Work item ▸ Only the lines from the opening of the material through the one containing "Aim: compute the" should be reproduced, each exactly as it stands.

Start of Dataset excerpts

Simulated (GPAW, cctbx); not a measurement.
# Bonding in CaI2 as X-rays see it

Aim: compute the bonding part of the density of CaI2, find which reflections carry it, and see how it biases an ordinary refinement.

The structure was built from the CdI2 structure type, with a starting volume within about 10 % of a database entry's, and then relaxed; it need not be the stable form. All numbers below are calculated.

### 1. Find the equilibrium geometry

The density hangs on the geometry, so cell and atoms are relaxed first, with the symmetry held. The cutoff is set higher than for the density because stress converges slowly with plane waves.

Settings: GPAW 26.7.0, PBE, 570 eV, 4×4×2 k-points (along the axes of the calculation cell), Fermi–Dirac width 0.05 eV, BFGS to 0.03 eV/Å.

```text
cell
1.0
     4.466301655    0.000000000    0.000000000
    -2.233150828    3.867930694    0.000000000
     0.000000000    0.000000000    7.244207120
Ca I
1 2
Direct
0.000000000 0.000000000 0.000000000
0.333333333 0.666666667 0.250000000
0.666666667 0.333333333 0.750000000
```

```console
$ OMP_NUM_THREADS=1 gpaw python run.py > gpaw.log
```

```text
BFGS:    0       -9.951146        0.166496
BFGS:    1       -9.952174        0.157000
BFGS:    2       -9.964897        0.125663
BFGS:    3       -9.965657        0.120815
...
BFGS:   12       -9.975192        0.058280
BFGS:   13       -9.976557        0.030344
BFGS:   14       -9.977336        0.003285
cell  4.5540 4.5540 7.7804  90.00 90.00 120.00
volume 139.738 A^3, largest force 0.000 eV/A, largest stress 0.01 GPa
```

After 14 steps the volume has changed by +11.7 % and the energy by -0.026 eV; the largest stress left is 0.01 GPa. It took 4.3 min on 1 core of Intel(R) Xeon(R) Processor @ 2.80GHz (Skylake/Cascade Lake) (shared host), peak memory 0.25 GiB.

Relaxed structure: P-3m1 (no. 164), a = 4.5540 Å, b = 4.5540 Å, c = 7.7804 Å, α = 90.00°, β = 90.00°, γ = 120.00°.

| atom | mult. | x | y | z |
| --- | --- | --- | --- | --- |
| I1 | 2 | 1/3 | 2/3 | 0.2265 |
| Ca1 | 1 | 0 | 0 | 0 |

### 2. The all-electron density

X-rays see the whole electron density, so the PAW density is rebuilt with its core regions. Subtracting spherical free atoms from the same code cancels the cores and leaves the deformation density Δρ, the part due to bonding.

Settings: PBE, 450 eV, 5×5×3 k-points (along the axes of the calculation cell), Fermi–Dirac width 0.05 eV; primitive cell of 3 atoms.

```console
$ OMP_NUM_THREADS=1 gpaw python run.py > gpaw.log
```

End of Dataset excerpts

Task output ▸
Simulated (GPAW, cctbx); not a measurement.
# Bonding in CaI2 as X-rays see it

Aim: compute the bonding part of the density of CaI2, find which reflections carry it, and see how it biases an ordinary refinement.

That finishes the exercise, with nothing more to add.